- - -

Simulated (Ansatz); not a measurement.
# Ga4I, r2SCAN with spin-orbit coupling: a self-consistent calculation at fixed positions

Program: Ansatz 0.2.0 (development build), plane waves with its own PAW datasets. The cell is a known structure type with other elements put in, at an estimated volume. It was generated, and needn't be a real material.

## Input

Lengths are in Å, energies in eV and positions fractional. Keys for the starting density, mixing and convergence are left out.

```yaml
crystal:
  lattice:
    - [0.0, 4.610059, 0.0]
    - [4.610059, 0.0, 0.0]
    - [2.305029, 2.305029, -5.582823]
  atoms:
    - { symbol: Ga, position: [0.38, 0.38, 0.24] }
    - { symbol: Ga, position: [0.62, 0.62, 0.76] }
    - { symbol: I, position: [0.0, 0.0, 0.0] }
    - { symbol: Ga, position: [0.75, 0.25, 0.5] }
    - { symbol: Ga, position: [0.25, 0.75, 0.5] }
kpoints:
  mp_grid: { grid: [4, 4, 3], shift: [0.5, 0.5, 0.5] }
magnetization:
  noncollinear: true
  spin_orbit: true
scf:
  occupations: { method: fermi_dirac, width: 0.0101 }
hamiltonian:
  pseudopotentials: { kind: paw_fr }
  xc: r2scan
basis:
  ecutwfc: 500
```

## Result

- - -

Work instruction.
Every line of the listing should be given again exactly.

Problem solution.
Simulated (Ansatz); not a measurement.
# Ga4I, r2SCAN with spin-orbit coupling: a self-consistent calculation at fixed positions

Program: Ansatz 0.2.0 (development build), plane waves with its own PAW datasets. The cell is a known structure type with other elements put in, at an estimated volume. It was generated, and needn't be a real material.

## Input

Lengths are in Å, energies in eV and positions fractional. Keys for the starting density, mixing and convergence are left out.

```yaml
crystal:
  lattice:
    - [0.0, 4.610059, 0.0]
    - [4.610059, 0.0, 0.0]
    - [2.305029, 2.305029, -5.582823]
  atoms:
    - { symbol: Ga, position: [0.38, 0.38, 0.24] }
    - { symbol: Ga, position: [0.62, 0.62, 0.76] }
    - { symbol: I, position: [0.0, 0.0, 0.0] }
    - { symbol: Ga, position: [0.75, 0.25, 0.5] }
    - { symbol: Ga, position: [0.25, 0.75, 0.5] }
kpoints:
  mp_grid: { grid: [4, 4, 3], shift: [0.5, 0.5, 0.5] }
magnetization:
  noncollinear: true
  spin_orbit: true
scf:
  occupations: { method: fermi_dirac, width: 0.0101 }
hamiltonian:
  pseudopotentials: { kind: paw_fr }
  xc: r2scan
basis:
  ecutwfc: 500
```

## Result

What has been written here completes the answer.